Take the data below and copy exactly the lines starting at the one with "# Mg2Ge (Fm-3m): from" and finishing at the one with "Ansatz 0.2.0; DFT", both included.

== == ==
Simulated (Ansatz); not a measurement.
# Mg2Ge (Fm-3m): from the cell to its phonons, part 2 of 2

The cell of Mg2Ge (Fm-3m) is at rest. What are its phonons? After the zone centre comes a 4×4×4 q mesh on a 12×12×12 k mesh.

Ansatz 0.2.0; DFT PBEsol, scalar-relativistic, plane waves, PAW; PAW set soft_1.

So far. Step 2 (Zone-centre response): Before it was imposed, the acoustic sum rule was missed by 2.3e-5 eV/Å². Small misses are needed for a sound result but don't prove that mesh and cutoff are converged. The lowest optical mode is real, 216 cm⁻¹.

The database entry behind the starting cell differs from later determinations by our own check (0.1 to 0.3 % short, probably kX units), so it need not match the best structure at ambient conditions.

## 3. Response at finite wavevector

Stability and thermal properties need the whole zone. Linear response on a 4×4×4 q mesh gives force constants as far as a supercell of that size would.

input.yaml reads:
== == ==

**Written solution**
# Mg2Ge (Fm-3m): from the cell to its phonons, part 2 of 2

The cell of Mg2Ge (Fm-3m) is at rest. What are its phonons? After the zone centre comes a 4×4×4 q mesh on a 12×12×12 k mesh.

Ansatz 0.2.0; DFT PBEsol, scalar-relativistic, plane waves, PAW; PAW set soft_1.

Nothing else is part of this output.